- - -

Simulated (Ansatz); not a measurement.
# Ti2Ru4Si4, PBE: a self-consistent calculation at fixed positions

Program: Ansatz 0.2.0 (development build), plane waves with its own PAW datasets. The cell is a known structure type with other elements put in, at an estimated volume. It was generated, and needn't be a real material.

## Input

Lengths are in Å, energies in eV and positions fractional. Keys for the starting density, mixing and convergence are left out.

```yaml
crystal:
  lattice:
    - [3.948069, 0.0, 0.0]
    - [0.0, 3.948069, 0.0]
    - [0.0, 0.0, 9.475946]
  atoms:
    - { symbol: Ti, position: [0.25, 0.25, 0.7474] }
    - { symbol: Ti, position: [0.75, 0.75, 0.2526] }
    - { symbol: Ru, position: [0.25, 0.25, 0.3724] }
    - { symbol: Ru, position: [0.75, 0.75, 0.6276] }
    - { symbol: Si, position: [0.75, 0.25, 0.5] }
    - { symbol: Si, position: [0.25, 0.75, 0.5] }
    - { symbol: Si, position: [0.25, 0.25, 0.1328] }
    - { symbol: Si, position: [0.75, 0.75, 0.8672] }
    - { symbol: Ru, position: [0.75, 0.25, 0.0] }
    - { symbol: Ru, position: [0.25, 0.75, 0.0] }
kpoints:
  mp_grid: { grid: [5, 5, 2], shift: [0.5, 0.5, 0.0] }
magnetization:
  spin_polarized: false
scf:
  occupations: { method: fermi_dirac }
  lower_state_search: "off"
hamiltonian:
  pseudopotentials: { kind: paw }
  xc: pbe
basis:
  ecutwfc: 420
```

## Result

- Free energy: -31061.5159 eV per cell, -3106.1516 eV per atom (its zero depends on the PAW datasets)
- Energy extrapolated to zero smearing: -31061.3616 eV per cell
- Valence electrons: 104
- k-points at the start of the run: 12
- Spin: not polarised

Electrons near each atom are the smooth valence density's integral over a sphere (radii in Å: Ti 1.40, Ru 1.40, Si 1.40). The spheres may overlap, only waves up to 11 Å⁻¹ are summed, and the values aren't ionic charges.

- - -

• _Task item_
Referring to the material above, set down exactly the lines between the line with "# Ti2Ru4Si4, PBE: a" and the line with "- Spin: not polarised", inclusive, and no other lines.

• _Response_
# Ti2Ru4Si4, PBE: a self-consistent calculation at fixed positions

Program: Ansatz 0.2.0 (development build), plane waves with its own PAW datasets. The cell is a known structure type with other elements put in, at an estimated volume. It was generated, and needn't be a real material.

## Input

Lengths are in Å, energies in eV and positions fractional. Keys for the starting density, mixing and convergence are left out.

```yaml
crystal:
  lattice:
    - [3.948069, 0.0, 0.0]
    - [0.0, 3.948069, 0.0]
    - [0.0, 0.0, 9.475946]
  atoms:
    - { symbol: Ti, position: [0.25, 0.25, 0.7474] }
    - { symbol: Ti, position: [0.75, 0.75, 0.2526] }
    - { symbol: Ru, position: [0.25, 0.25, 0.3724] }
    - { symbol: Ru, position: [0.75, 0.75, 0.6276] }
    - { symbol: Si, position: [0.75, 0.25, 0.5] }
    - { symbol: Si, position: [0.25, 0.75, 0.5] }
    - { symbol: Si, position: [0.25, 0.25, 0.1328] }
    - { symbol: Si, position: [0.75, 0.75, 0.8672] }
    - { symbol: Ru, position: [0.75, 0.25, 0.0] }
    - { symbol: Ru, position: [0.25, 0.75, 0.0] }
kpoints:
  mp_grid: { grid: [5, 5, 2], shift: [0.5, 0.5, 0.0] }
magnetization:
  spin_polarized: false
scf:
  occupations: { method: fermi_dirac }
  lower_state_search: "off"
hamiltonian:
  pseudopotentials: { kind: paw }
  xc: pbe
basis:
  ecutwfc: 420
```

## Result

- Free energy: -31061.5159 eV per cell, -3106.1516 eV per atom (its zero depends on the PAW datasets)
- Energy extrapolated to zero smearing: -31061.3616 eV per cell
- Valence electrons: 104
- k-points at the start of the run: 12
- Spin: not polarised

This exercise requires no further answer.